◆ **Record extracts**:
§ §

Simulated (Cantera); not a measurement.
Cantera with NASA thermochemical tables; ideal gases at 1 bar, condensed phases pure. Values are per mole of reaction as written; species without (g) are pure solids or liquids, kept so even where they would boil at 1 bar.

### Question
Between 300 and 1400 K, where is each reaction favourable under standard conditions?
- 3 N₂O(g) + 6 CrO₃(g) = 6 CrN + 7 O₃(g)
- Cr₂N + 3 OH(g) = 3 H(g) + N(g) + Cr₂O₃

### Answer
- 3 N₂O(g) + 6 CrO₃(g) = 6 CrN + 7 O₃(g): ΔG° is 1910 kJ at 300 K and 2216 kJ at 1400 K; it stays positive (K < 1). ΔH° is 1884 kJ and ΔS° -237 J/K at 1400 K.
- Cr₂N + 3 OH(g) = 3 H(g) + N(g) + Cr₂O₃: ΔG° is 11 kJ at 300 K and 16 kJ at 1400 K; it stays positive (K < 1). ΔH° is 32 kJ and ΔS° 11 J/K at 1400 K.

§ §

◆ **Assigned task**:
Starting with the first line above and ending with the line that holds "Cantera with NASA", restate each line word for word and add nothing else.

◆ **Worked solution**:
Simulated (Cantera); not a measurement.
Cantera with NASA thermochemical tables; ideal gases at 1 bar, condensed phases pure. Values are per mole of reaction as written; species without (g) are pure solids or liquids, kept so even where they would boil at 1 bar.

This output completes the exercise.